**WORK ORDER:**
Could you set down exactly the lines in the records below between the line holding "3 | 10.74 |" and the line holding "O 9 | 5.48 |", inclusive?

**DATASET ENTRIES:**
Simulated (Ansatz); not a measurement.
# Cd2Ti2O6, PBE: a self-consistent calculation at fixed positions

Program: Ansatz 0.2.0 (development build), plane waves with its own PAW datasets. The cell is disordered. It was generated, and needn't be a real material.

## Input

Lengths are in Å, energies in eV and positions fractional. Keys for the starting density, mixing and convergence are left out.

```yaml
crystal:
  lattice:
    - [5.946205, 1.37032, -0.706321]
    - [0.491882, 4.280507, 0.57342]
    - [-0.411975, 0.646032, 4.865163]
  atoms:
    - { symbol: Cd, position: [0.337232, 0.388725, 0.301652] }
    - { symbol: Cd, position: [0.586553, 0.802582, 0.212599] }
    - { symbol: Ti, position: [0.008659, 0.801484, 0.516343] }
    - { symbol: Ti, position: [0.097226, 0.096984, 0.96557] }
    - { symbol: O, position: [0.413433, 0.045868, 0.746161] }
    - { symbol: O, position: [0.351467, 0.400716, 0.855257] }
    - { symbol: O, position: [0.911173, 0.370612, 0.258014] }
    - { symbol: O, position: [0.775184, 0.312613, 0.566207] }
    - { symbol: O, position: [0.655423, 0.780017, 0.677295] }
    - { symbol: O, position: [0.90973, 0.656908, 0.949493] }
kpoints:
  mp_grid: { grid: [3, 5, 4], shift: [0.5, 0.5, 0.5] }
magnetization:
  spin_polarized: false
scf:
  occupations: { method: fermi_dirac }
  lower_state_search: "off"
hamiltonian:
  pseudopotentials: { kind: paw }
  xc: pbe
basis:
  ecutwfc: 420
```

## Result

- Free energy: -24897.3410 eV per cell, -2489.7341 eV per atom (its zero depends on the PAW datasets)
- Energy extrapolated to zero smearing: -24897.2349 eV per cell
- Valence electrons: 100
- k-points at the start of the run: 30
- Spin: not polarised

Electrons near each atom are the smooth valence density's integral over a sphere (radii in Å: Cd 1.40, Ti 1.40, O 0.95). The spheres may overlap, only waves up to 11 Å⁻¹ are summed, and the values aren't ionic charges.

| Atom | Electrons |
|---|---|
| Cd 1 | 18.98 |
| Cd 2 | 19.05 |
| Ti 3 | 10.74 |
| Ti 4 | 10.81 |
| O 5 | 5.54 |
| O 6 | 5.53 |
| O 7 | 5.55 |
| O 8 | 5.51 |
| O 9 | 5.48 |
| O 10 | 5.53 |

**TASK RESPONSE:**
| Ti 3 | 10.74 |
| Ti 4 | 10.81 |
| O 5 | 5.54 |
| O 6 | 5.53 |
| O 7 | 5.55 |
| O 8 | 5.51 |
| O 9 | 5.48 |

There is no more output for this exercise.